Work order -> Down to the final line, write out the data below exactly.

Information given ->
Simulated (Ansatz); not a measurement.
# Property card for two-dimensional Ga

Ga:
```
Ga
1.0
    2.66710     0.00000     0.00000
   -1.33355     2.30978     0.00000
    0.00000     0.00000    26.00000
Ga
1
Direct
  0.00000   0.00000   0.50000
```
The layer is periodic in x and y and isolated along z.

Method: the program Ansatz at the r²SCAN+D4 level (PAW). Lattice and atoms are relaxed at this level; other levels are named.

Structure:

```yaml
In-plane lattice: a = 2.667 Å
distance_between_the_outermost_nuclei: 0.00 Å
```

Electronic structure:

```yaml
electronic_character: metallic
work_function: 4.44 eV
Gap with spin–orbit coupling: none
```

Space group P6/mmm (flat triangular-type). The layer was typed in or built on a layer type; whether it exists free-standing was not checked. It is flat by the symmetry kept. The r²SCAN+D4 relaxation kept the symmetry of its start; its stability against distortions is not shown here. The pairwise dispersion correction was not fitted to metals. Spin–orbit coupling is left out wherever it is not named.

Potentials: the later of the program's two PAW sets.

Result ->
Simulated (Ansatz); not a measurement.
# Property card for two-dimensional Ga

Ga:
```
Ga
1.0
    2.66710     0.00000     0.00000
   -1.33355     2.30978     0.00000
    0.00000     0.00000    26.00000
Ga
1
Direct
  0.00000   0.00000   0.50000
```
The layer is periodic in x and y and isolated along z.

Method: the program Ansatz at the r²SCAN+D4 level (PAW). Lattice and atoms are relaxed at this level; other levels are named.

Structure:

```yaml
In-plane lattice: a = 2.667 Å
distance_between_the_outermost_nuclei: 0.00 Å
```

Electronic structure:

```yaml
electronic_character: metallic
work_function: 4.44 eV
Gap with spin–orbit coupling: none
```

Space group P6/mmm (flat triangular-type). The layer was typed in or built on a layer type; whether it exists free-standing was not checked. It is flat by the symmetry kept. The r²SCAN+D4 relaxation kept the symmetry of its start; its stability against distortions is not shown here. The pairwise dispersion correction was not fitted to metals. Spin–orbit coupling is left out wherever it is not named.

Potentials: the later of the program's two PAW sets.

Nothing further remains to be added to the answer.